## Raw data
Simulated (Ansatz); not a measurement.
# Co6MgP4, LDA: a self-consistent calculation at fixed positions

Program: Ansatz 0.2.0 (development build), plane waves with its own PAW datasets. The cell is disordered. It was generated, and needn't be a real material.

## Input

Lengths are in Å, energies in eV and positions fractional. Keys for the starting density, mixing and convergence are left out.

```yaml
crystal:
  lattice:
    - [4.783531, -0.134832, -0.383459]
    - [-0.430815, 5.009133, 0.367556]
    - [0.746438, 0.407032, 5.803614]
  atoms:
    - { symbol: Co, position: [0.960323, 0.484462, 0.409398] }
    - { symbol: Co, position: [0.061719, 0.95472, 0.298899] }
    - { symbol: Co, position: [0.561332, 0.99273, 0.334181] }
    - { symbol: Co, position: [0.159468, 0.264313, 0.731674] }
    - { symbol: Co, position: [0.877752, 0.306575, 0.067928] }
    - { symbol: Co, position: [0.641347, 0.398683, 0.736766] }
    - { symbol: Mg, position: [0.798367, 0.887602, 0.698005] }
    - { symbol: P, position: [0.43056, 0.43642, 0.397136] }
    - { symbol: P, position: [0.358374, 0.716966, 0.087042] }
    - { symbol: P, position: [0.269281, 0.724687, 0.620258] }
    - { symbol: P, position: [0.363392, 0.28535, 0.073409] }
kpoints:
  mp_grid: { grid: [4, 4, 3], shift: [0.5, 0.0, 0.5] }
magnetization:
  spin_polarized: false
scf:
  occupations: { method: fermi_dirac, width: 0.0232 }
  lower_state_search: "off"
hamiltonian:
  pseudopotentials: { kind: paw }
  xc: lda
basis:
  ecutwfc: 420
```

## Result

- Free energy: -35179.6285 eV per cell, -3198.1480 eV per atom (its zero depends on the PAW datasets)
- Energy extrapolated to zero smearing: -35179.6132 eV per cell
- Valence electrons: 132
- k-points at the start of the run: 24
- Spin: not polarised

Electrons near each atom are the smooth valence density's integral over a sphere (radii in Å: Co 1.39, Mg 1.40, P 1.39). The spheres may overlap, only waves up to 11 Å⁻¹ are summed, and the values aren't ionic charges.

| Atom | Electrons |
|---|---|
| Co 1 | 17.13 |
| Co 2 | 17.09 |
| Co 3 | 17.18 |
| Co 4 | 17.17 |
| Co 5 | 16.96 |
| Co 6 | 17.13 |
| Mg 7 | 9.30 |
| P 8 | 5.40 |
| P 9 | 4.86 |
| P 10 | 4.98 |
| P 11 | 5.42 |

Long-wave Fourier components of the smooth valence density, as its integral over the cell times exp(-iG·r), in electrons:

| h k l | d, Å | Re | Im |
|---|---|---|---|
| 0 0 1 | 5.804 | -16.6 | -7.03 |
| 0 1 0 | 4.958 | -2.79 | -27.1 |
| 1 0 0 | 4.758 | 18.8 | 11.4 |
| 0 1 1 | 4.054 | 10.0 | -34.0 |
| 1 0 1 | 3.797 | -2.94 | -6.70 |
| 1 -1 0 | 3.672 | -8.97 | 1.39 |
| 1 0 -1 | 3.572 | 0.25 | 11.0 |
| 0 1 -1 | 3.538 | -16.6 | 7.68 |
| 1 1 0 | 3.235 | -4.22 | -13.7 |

## Task item
Taking the entries from their first line through the line with "- k-points at the start of the run: 24", inclusive, restate each line word for word and give nothing else.

## Reply
Simulated (Ansatz); not a measurement.
# Co6MgP4, LDA: a self-consistent calculation at fixed positions

Program: Ansatz 0.2.0 (development build), plane waves with its own PAW datasets. The cell is disordered. It was generated, and needn't be a real material.

## Input

Lengths are in Å, energies in eV and positions fractional. Keys for the starting density, mixing and convergence are left out.

```yaml
crystal:
  lattice:
    - [4.783531, -0.134832, -0.383459]
    - [-0.430815, 5.009133, 0.367556]
    - [0.746438, 0.407032, 5.803614]
  atoms:
    - { symbol: Co, position: [0.960323, 0.484462, 0.409398] }
    - { symbol: Co, position: [0.061719, 0.95472, 0.298899] }
    - { symbol: Co, position: [0.561332, 0.99273, 0.334181] }
    - { symbol: Co, position: [0.159468, 0.264313, 0.731674] }
    - { symbol: Co, position: [0.877752, 0.306575, 0.067928] }
    - { symbol: Co, position: [0.641347, 0.398683, 0.736766] }
    - { symbol: Mg, position: [0.798367, 0.887602, 0.698005] }
    - { symbol: P, position: [0.43056, 0.43642, 0.397136] }
    - { symbol: P, position: [0.358374, 0.716966, 0.087042] }
    - { symbol: P, position: [0.269281, 0.724687, 0.620258] }
    - { symbol: P, position: [0.363392, 0.28535, 0.073409] }
kpoints:
  mp_grid: { grid: [4, 4, 3], shift: [0.5, 0.0, 0.5] }
magnetization:
  spin_polarized: false
scf:
  occupations: { method: fermi_dirac, width: 0.0232 }
  lower_state_search: "off"
hamiltonian:
  pseudopotentials: { kind: paw }
  xc: lda
basis:
  ecutwfc: 420
```

## Result

- Free energy: -35179.6285 eV per cell, -3198.1480 eV per atom (its zero depends on the PAW datasets)
- Energy extrapolated to zero smearing: -35179.6132 eV per cell
- Valence electrons: 132
- k-points at the start of the run: 24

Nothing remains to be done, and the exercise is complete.